####################

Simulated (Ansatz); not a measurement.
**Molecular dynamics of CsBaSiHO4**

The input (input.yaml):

####################

▸ **Exercise**
What this exercise calls for is a precise transcription of the material above.

▸ **Written answer**
Simulated (Ansatz); not a measurement.
**Molecular dynamics of CsBaSiHO4**

The input (input.yaml):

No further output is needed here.